**ASSIGNMENT:**
Give again, word for word, each line from the top of the listing through the line that holds "the same structures?".

════════

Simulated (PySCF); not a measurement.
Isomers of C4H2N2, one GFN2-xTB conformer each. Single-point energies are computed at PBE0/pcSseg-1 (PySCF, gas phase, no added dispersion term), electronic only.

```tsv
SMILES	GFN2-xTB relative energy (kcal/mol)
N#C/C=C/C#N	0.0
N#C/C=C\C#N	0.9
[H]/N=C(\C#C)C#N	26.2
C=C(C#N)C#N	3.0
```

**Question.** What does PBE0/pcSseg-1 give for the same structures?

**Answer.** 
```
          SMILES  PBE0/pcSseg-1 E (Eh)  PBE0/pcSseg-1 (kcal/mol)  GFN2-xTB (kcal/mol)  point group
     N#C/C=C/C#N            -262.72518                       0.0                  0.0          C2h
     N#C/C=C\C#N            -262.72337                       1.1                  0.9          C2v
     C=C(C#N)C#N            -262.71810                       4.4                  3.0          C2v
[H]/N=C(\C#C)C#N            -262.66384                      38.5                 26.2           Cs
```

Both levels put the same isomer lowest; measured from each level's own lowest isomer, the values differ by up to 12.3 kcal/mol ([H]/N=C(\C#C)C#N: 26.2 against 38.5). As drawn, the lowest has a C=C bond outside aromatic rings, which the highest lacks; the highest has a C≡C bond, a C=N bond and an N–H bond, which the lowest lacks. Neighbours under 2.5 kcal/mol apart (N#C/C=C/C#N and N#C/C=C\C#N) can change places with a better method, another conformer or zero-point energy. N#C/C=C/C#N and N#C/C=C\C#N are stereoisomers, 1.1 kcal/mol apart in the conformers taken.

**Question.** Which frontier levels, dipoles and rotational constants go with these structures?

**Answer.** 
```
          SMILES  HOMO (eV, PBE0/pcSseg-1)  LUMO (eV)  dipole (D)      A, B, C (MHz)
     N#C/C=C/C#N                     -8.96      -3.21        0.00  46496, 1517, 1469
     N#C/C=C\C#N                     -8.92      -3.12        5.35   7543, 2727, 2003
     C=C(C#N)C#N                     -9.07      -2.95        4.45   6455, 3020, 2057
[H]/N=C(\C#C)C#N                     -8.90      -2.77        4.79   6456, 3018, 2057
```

════════

**ANSWER SECTION:**
Simulated (PySCF); not a measurement.
Isomers of C4H2N2, one GFN2-xTB conformer each. Single-point energies are computed at PBE0/pcSseg-1 (PySCF, gas phase, no added dispersion term), electronic only.

```tsv
SMILES	GFN2-xTB relative energy (kcal/mol)
N#C/C=C/C#N	0.0
N#C/C=C\C#N	0.9
[H]/N=C(\C#C)C#N	26.2
C=C(C#N)C#N	3.0
```

**Question.** What does PBE0/pcSseg-1 give for the same structures?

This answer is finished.